# Entries supplied
^^^^
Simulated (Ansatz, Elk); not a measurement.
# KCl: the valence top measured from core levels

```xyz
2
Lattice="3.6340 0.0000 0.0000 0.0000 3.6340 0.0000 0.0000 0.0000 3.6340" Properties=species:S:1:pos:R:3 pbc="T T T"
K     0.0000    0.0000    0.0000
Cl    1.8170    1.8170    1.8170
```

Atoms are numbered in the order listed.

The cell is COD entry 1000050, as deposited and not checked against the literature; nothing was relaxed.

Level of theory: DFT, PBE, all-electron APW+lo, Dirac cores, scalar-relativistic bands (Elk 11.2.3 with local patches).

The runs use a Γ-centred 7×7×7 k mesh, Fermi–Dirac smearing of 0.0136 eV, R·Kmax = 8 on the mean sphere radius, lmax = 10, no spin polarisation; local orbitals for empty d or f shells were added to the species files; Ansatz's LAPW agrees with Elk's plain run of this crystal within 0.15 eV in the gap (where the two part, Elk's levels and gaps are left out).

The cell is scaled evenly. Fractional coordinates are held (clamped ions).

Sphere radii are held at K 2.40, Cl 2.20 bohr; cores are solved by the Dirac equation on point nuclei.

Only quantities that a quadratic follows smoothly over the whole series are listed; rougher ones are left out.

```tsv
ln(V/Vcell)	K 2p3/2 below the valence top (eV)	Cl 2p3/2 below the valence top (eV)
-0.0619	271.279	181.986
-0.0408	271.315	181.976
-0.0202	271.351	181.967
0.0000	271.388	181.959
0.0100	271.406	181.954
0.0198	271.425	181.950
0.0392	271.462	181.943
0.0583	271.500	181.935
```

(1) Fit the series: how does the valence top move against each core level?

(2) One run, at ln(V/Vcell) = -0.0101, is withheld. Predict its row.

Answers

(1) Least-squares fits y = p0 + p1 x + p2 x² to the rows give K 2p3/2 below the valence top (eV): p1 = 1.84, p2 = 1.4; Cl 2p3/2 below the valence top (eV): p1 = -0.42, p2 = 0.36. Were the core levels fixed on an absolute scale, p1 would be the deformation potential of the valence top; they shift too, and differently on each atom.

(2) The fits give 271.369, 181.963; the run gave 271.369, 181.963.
^^^^

# Action item
Repeat the entries above exactly, from the first line through the line containing "The runs use".

# Response box
Simulated (Ansatz, Elk); not a measurement.
# KCl: the valence top measured from core levels

```xyz
2
Lattice="3.6340 0.0000 0.0000 0.0000 3.6340 0.0000 0.0000 0.0000 3.6340" Properties=species:S:1:pos:R:3 pbc="T T T"
K     0.0000    0.0000    0.0000
Cl    1.8170    1.8170    1.8170
```

Atoms are numbered in the order listed.

The cell is COD entry 1000050, as deposited and not checked against the literature; nothing was relaxed.

Level of theory: DFT, PBE, all-electron APW+lo, Dirac cores, scalar-relativistic bands (Elk 11.2.3 with local patches).

The runs use a Γ-centred 7×7×7 k mesh, Fermi–Dirac smearing of 0.0136 eV, R·Kmax = 8 on the mean sphere radius, lmax = 10, no spin polarisation; local orbitals for empty d or f shells were added to the species files; Ansatz's LAPW agrees with Elk's plain run of this crystal within 0.15 eV in the gap (where the two part, Elk's levels and gaps are left out).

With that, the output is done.